### WORK ORDER
Every line between the top of the data below and the line with "System: SiC (Moissanite", both ends included, must be retyped exactly.

(Beginning of GIVEN DATA)

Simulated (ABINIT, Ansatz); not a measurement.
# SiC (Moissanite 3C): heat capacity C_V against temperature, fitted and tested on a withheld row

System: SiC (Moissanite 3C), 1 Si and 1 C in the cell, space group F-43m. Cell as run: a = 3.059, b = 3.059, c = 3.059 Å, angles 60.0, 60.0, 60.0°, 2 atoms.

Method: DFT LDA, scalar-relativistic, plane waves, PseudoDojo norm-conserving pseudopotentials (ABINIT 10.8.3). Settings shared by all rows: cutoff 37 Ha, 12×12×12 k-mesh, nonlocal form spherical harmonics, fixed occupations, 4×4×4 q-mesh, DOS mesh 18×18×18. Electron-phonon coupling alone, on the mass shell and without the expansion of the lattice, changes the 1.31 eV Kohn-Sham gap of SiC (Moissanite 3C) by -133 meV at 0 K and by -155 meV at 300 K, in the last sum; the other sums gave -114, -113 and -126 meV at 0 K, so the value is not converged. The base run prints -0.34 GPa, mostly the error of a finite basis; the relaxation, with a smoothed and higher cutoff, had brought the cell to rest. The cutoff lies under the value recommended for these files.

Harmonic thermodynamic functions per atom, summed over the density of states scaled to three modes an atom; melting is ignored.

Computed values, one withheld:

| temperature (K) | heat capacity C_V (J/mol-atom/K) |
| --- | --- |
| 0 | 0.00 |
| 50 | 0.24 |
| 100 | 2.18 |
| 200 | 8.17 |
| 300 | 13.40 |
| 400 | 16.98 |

(End of GIVEN DATA)

### WRITTEN ANSWER
Simulated (ABINIT, Ansatz); not a measurement.
# SiC (Moissanite 3C): heat capacity C_V against temperature, fitted and tested on a withheld row

System: SiC (Moissanite 3C), 1 Si and 1 C in the cell, space group F-43m. Cell as run: a = 3.059, b = 3.059, c = 3.059 Å, angles 60.0, 60.0, 60.0°, 2 atoms.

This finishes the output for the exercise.